++++++++++++++++++++

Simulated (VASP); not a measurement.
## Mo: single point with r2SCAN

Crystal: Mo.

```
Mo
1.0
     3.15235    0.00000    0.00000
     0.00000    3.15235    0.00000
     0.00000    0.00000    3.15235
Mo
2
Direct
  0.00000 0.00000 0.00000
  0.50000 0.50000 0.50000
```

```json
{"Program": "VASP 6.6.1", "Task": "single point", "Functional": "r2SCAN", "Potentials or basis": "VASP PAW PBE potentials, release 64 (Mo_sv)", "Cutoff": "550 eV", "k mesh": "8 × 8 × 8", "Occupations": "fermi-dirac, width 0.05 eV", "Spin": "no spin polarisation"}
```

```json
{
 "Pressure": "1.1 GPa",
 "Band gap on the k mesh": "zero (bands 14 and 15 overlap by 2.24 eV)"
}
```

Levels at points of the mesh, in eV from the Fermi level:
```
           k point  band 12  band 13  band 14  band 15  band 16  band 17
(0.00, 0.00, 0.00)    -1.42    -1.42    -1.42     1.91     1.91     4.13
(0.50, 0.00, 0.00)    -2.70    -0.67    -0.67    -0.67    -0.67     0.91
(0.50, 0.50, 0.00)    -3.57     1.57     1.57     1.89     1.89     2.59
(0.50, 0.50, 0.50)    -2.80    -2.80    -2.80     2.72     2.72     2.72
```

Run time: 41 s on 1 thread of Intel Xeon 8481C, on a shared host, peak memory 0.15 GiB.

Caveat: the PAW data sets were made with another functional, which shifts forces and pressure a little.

++++++++++++++++++++

» REQUIREMENT:
If a line comes after the one that contains "Run time: 41", leave it out; return every line of the entries up to that point exactly, starting with the first, with that line included.

» TASK SOLUTION:
Simulated (VASP); not a measurement.
## Mo: single point with r2SCAN

Crystal: Mo.

```
Mo
1.0
     3.15235    0.00000    0.00000
     0.00000    3.15235    0.00000
     0.00000    0.00000    3.15235
Mo
2
Direct
  0.00000 0.00000 0.00000
  0.50000 0.50000 0.50000
```

```json
{"Program": "VASP 6.6.1", "Task": "single point", "Functional": "r2SCAN", "Potentials or basis": "VASP PAW PBE potentials, release 64 (Mo_sv)", "Cutoff": "550 eV", "k mesh": "8 × 8 × 8", "Occupations": "fermi-dirac, width 0.05 eV", "Spin": "no spin polarisation"}
```

```json
{
 "Pressure": "1.1 GPa",
 "Band gap on the k mesh": "zero (bands 14 and 15 overlap by 2.24 eV)"
}
```

Levels at points of the mesh, in eV from the Fermi level:
```
           k point  band 12  band 13  band 14  band 15  band 16  band 17
(0.00, 0.00, 0.00)    -1.42    -1.42    -1.42     1.91     1.91     4.13
(0.50, 0.00, 0.00)    -2.70    -0.67    -0.67    -0.67    -0.67     0.91
(0.50, 0.50, 0.00)    -3.57     1.57     1.57     1.89     1.89     2.59
(0.50, 0.50, 0.50)    -2.80    -2.80    -2.80     2.72     2.72     2.72
```

Run time: 41 s on 1 thread of Intel Xeon 8481C, on a shared host, peak memory 0.15 GiB.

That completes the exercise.